---------- Data supplied ----------
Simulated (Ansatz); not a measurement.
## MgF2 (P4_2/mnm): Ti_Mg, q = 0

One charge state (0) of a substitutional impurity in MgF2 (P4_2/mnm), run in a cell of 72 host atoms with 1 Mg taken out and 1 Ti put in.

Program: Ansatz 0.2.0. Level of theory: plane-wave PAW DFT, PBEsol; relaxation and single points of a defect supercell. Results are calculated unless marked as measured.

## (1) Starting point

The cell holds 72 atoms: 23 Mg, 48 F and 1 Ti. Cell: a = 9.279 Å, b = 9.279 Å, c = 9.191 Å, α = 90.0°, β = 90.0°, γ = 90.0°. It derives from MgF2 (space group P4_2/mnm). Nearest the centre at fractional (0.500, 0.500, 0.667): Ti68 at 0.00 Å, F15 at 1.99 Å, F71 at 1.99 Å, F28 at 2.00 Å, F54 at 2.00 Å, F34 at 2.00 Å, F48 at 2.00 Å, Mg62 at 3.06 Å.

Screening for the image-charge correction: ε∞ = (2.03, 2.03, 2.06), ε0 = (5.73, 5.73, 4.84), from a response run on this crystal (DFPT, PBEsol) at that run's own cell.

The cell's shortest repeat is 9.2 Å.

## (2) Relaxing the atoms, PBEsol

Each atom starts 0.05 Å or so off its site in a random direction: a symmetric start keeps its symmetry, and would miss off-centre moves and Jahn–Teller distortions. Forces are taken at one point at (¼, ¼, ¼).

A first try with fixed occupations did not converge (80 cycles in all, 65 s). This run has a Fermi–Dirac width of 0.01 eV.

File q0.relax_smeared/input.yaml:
----------

**Work instruction**
The answer is the full data, repeated exactly as shown.

**Response area**
Simulated (Ansatz); not a measurement.
## MgF2 (P4_2/mnm): Ti_Mg, q = 0

One charge state (0) of a substitutional impurity in MgF2 (P4_2/mnm), run in a cell of 72 host atoms with 1 Mg taken out and 1 Ti put in.

Program: Ansatz 0.2.0. Level of theory: plane-wave PAW DFT, PBEsol; relaxation and single points of a defect supercell. Results are calculated unless marked as measured.

## (1) Starting point

The cell holds 72 atoms: 23 Mg, 48 F and 1 Ti. Cell: a = 9.279 Å, b = 9.279 Å, c = 9.191 Å, α = 90.0°, β = 90.0°, γ = 90.0°. It derives from MgF2 (space group P4_2/mnm). Nearest the centre at fractional (0.500, 0.500, 0.667): Ti68 at 0.00 Å, F15 at 1.99 Å, F71 at 1.99 Å, F28 at 2.00 Å, F54 at 2.00 Å, F34 at 2.00 Å, F48 at 2.00 Å, Mg62 at 3.06 Å.

Screening for the image-charge correction: ε∞ = (2.03, 2.03, 2.06), ε0 = (5.73, 5.73, 4.84), from a response run on this crystal (DFPT, PBEsol) at that run's own cell.

The cell's shortest repeat is 9.2 Å.

## (2) Relaxing the atoms, PBEsol

Each atom starts 0.05 Å or so off its site in a random direction: a symmetric start keeps its symmetry, and would miss off-centre moves and Jahn–Teller distortions. Forces are taken at one point at (¼, ¼, ¼).

A first try with fixed occupations did not converge (80 cycles in all, 65 s). This run has a Fermi–Dirac width of 0.01 eV.

File q0.relax_smeared/input.yaml:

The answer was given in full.